* Work task *
Write out, from the entries below, exactly the lines that run between the lines holding "0.0, 0.0] μB |" and "Potentials or basis: VASP", inclusive, and stop there.

================

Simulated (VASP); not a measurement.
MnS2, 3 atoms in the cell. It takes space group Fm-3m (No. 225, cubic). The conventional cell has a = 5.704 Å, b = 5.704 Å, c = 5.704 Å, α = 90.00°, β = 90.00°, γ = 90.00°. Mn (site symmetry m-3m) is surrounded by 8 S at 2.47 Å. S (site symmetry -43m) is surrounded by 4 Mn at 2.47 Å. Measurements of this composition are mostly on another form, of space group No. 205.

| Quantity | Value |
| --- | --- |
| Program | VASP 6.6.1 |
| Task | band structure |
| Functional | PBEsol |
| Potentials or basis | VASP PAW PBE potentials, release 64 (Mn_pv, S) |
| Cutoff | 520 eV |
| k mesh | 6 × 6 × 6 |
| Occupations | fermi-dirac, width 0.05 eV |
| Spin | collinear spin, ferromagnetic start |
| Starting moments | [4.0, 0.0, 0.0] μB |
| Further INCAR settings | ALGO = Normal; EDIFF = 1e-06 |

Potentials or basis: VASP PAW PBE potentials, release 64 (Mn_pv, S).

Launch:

================

* Task result *
| Starting moments | [4.0, 0.0, 0.0] μB |
| Further INCAR settings | ALGO = Normal; EDIFF = 1e-06 |

Potentials or basis: VASP PAW PBE potentials, release 64 (Mn_pv, S).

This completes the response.